GIVEN DATA:
[Start of Attachment]
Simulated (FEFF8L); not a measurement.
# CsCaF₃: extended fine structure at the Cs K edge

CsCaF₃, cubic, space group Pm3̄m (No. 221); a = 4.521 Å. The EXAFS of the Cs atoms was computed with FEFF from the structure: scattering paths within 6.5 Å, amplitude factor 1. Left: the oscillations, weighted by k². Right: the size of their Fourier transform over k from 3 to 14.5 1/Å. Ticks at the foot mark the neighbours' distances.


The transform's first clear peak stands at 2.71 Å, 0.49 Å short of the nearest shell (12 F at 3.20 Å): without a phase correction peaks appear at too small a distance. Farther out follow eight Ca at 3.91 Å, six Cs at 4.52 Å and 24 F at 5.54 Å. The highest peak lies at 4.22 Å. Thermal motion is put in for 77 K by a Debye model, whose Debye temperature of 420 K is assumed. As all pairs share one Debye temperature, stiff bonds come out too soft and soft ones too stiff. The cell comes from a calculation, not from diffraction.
[End of Attachment]

ACTION ITEM: Given the records above, reproduce precisely and only the lines between the line holding "# CsCaF₃: extended" and the line holding "CsCaF₃, cubic, space", inclusive.

REPLY:
# CsCaF₃: extended fine structure at the Cs K edge

CsCaF₃, cubic, space group Pm3̄m (No. 221); a = 4.521 Å. The EXAFS of the Cs atoms was computed with FEFF from the structure: scattering paths within 6.5 Å, amplitude factor 1. Left: the oscillations, weighted by k². Right: the size of their Fourier transform over k from 3 to 14.5 1/Å. Ticks at the foot mark the neighbours' distances.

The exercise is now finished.